Each line of the data should be repeated precisely.

- [SUPPLIED ENTRIES]:
◇ ◇ ◇ ◇ ◇ ◇ ◇

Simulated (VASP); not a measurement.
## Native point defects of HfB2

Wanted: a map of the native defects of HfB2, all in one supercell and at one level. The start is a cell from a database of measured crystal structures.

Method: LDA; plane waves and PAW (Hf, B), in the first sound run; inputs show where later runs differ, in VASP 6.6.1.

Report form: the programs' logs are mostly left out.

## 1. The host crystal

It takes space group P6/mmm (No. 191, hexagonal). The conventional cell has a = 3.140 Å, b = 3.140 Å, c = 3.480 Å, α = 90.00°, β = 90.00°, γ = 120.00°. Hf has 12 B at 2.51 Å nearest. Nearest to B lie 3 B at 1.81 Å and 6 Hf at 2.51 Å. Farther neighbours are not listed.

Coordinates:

◇ ◇ ◇ ◇ ◇ ◇ ◇

- [RESULT]:
Simulated (VASP); not a measurement.
## Native point defects of HfB2

Wanted: a map of the native defects of HfB2, all in one supercell and at one level. The start is a cell from a database of measured crystal structures.

Method: LDA; plane waves and PAW (Hf, B), in the first sound run; inputs show where later runs differ, in VASP 6.6.1.

Report form: the programs' logs are mostly left out.

## 1. The host crystal

It takes space group P6/mmm (No. 191, hexagonal). The conventional cell has a = 3.140 Å, b = 3.140 Å, c = 3.480 Å, α = 90.00°, β = 90.00°, γ = 120.00°. Hf has 12 B at 2.51 Å nearest. Nearest to B lie 3 B at 1.81 Å and 6 Hf at 2.51 Å. Farther neighbours are not listed.

Coordinates:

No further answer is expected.